→ **Task item**
Your output should be the lines of the data that follow, reproduced exactly from the first through the line bearing "4 | 10.44 | 2.28 |".

→ **Data to examine**
_ _ _ _

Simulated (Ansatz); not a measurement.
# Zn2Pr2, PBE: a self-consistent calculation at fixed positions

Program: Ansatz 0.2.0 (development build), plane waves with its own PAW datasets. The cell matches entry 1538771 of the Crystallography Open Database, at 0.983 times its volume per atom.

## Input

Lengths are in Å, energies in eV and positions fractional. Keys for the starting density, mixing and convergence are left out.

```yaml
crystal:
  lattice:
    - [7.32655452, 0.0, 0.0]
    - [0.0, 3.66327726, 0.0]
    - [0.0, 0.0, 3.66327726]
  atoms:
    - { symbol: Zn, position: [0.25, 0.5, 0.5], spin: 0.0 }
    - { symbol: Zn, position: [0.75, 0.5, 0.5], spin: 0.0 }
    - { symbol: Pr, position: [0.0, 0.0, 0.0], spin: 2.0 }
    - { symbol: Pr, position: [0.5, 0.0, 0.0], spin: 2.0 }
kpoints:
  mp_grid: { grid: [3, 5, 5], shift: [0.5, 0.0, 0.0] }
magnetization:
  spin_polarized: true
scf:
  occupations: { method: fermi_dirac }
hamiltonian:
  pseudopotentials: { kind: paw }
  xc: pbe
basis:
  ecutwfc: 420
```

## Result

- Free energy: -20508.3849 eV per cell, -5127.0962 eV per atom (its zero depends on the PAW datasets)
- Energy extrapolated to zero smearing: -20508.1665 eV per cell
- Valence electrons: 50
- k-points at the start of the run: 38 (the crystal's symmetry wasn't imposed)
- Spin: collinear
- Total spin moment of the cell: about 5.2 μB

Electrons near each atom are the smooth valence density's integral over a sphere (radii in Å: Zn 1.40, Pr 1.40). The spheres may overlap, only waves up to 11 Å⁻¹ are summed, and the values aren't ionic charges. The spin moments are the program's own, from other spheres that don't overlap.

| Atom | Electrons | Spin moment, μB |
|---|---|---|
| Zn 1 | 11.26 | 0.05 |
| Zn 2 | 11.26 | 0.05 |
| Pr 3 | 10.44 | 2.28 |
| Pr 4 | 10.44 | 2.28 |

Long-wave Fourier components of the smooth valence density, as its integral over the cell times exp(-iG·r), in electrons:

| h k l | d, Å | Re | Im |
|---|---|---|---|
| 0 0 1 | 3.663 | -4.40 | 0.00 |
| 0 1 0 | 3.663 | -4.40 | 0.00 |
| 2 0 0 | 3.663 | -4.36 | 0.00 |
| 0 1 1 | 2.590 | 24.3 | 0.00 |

_ _ _ _

→ **Written reply**
Simulated (Ansatz); not a measurement.
# Zn2Pr2, PBE: a self-consistent calculation at fixed positions

Program: Ansatz 0.2.0 (development build), plane waves with its own PAW datasets. The cell matches entry 1538771 of the Crystallography Open Database, at 0.983 times its volume per atom.

## Input

Lengths are in Å, energies in eV and positions fractional. Keys for the starting density, mixing and convergence are left out.

```yaml
crystal:
  lattice:
    - [7.32655452, 0.0, 0.0]
    - [0.0, 3.66327726, 0.0]
    - [0.0, 0.0, 3.66327726]
  atoms:
    - { symbol: Zn, position: [0.25, 0.5, 0.5], spin: 0.0 }
    - { symbol: Zn, position: [0.75, 0.5, 0.5], spin: 0.0 }
    - { symbol: Pr, position: [0.0, 0.0, 0.0], spin: 2.0 }
    - { symbol: Pr, position: [0.5, 0.0, 0.0], spin: 2.0 }
kpoints:
  mp_grid: { grid: [3, 5, 5], shift: [0.5, 0.0, 0.0] }
magnetization:
  spin_polarized: true
scf:
  occupations: { method: fermi_dirac }
hamiltonian:
  pseudopotentials: { kind: paw }
  xc: pbe
basis:
  ecutwfc: 420
```

## Result

- Free energy: -20508.3849 eV per cell, -5127.0962 eV per atom (its zero depends on the PAW datasets)
- Energy extrapolated to zero smearing: -20508.1665 eV per cell
- Valence electrons: 50
- k-points at the start of the run: 38 (the crystal's symmetry wasn't imposed)
- Spin: collinear
- Total spin moment of the cell: about 5.2 μB

Electrons near each atom are the smooth valence density's integral over a sphere (radii in Å: Zn 1.40, Pr 1.40). The spheres may overlap, only waves up to 11 Å⁻¹ are summed, and the values aren't ionic charges. The spin moments are the program's own, from other spheres that don't overlap.

| Atom | Electrons | Spin moment, μB |
|---|---|---|
| Zn 1 | 11.26 | 0.05 |
| Zn 2 | 11.26 | 0.05 |
| Pr 3 | 10.44 | 2.28 |
| Pr 4 | 10.44 | 2.28 |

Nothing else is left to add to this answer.